-*-*-
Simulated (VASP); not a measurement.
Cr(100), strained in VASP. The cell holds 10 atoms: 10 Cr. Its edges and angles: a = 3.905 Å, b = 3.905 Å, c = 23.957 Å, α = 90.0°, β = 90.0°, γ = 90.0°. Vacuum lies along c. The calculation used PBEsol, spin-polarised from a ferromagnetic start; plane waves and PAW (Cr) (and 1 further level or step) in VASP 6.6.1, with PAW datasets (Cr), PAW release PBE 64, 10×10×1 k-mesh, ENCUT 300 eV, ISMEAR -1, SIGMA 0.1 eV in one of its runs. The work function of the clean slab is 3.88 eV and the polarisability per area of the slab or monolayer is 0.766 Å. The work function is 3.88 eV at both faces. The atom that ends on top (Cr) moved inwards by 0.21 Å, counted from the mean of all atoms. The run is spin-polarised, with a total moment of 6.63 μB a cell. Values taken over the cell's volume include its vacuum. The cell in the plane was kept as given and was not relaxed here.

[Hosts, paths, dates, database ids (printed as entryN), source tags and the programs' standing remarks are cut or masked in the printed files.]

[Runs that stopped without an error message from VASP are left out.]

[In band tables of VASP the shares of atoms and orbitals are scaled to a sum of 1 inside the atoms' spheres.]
-*-*-

Lines from the start of the material above through the line containing "[Runs that stopped" are to be duplicated exactly, and only those.

- Answer section -
Simulated (VASP); not a measurement.
Cr(100), strained in VASP. The cell holds 10 atoms: 10 Cr. Its edges and angles: a = 3.905 Å, b = 3.905 Å, c = 23.957 Å, α = 90.0°, β = 90.0°, γ = 90.0°. Vacuum lies along c. The calculation used PBEsol, spin-polarised from a ferromagnetic start; plane waves and PAW (Cr) (and 1 further level or step) in VASP 6.6.1, with PAW datasets (Cr), PAW release PBE 64, 10×10×1 k-mesh, ENCUT 300 eV, ISMEAR -1, SIGMA 0.1 eV in one of its runs. The work function of the clean slab is 3.88 eV and the polarisability per area of the slab or monolayer is 0.766 Å. The work function is 3.88 eV at both faces. The atom that ends on top (Cr) moved inwards by 0.21 Å, counted from the mean of all atoms. The run is spin-polarised, with a total moment of 6.63 μB a cell. Values taken over the cell's volume include its vacuum. The cell in the plane was kept as given and was not relaxed here.

[Hosts, paths, dates, database ids (printed as entryN), source tags and the programs' standing remarks are cut or masked in the printed files.]

[Runs that stopped without an error message from VASP are left out.]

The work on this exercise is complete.